- ACTIVITY
Write out the data below exactly, from its first line to the line containing "Level of this", that line included.

- RECORDS SHOWN
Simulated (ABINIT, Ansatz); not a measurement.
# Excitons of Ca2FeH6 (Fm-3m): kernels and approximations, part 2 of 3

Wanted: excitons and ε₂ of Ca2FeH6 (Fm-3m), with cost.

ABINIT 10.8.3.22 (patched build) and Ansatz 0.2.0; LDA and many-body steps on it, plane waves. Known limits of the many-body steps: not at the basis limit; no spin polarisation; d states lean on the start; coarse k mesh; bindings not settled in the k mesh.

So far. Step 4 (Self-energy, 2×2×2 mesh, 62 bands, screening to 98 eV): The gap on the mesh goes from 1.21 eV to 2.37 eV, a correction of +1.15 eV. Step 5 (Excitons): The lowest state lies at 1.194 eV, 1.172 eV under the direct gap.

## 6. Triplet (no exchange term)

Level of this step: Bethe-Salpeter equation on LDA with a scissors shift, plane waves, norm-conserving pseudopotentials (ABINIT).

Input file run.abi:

- RESPONSE
Simulated (ABINIT, Ansatz); not a measurement.
# Excitons of Ca2FeH6 (Fm-3m): kernels and approximations, part 2 of 3

Wanted: excitons and ε₂ of Ca2FeH6 (Fm-3m), with cost.

ABINIT 10.8.3.22 (patched build) and Ansatz 0.2.0; LDA and many-body steps on it, plane waves. Known limits of the many-body steps: not at the basis limit; no spin polarisation; d states lean on the start; coarse k mesh; bindings not settled in the k mesh.

So far. Step 4 (Self-energy, 2×2×2 mesh, 62 bands, screening to 98 eV): The gap on the mesh goes from 1.21 eV to 2.37 eV, a correction of +1.15 eV. Step 5 (Excitons): The lowest state lies at 1.194 eV, 1.172 eV under the direct gap.

## 6. Triplet (no exchange term)

Level of this step: Bethe-Salpeter equation on LDA with a scissors shift, plane waves, norm-conserving pseudopotentials (ABINIT).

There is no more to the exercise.